PROVIDED INFORMATION:
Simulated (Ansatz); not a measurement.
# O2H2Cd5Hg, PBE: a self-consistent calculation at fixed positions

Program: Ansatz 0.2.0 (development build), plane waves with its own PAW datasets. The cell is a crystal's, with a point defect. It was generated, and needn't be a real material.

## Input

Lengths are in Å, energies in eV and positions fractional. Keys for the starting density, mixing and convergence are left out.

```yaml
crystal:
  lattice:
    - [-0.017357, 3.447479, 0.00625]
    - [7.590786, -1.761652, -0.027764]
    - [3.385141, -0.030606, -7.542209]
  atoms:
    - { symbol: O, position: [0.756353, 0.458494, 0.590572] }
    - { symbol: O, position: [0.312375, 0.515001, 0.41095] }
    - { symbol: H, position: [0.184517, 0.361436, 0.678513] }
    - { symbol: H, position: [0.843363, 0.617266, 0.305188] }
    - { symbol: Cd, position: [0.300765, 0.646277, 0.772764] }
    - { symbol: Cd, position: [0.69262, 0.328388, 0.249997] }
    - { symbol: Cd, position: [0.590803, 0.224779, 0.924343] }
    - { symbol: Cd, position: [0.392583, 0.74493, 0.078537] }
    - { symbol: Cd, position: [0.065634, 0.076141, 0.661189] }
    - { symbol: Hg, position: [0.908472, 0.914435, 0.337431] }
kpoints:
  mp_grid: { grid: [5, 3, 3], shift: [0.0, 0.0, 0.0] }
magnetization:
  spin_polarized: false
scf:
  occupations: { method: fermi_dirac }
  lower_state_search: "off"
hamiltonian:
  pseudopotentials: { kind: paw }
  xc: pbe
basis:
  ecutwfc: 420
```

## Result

ACTION ITEM:
Your answer should consist of every record, printed exactly as given.

WRITTEN SOLUTION:
Simulated (Ansatz); not a measurement.
# O2H2Cd5Hg, PBE: a self-consistent calculation at fixed positions

Program: Ansatz 0.2.0 (development build), plane waves with its own PAW datasets. The cell is a crystal's, with a point defect. It was generated, and needn't be a real material.

## Input

Lengths are in Å, energies in eV and positions fractional. Keys for the starting density, mixing and convergence are left out.

```yaml
crystal:
  lattice:
    - [-0.017357, 3.447479, 0.00625]
    - [7.590786, -1.761652, -0.027764]
    - [3.385141, -0.030606, -7.542209]
  atoms:
    - { symbol: O, position: [0.756353, 0.458494, 0.590572] }
    - { symbol: O, position: [0.312375, 0.515001, 0.41095] }
    - { symbol: H, position: [0.184517, 0.361436, 0.678513] }
    - { symbol: H, position: [0.843363, 0.617266, 0.305188] }
    - { symbol: Cd, position: [0.300765, 0.646277, 0.772764] }
    - { symbol: Cd, position: [0.69262, 0.328388, 0.249997] }
    - { symbol: Cd, position: [0.590803, 0.224779, 0.924343] }
    - { symbol: Cd, position: [0.392583, 0.74493, 0.078537] }
    - { symbol: Cd, position: [0.065634, 0.076141, 0.661189] }
    - { symbol: Hg, position: [0.908472, 0.914435, 0.337431] }
kpoints:
  mp_grid: { grid: [5, 3, 3], shift: [0.0, 0.0, 0.0] }
magnetization:
  spin_polarized: false
scf:
  occupations: { method: fermi_dirac }
  lower_state_search: "off"
hamiltonian:
  pseudopotentials: { kind: paw }
  xc: pbe
basis:
  ecutwfc: 420
```

## Result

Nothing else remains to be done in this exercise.